• **WORK ITEM**
Output the records exactly, with no line skipped.

• **EXTRACTED INFORMATION**
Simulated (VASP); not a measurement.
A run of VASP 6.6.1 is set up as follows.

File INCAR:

• **TASK RESULT**
Simulated (VASP); not a measurement.
A run of VASP 6.6.1 is set up as follows.

File INCAR:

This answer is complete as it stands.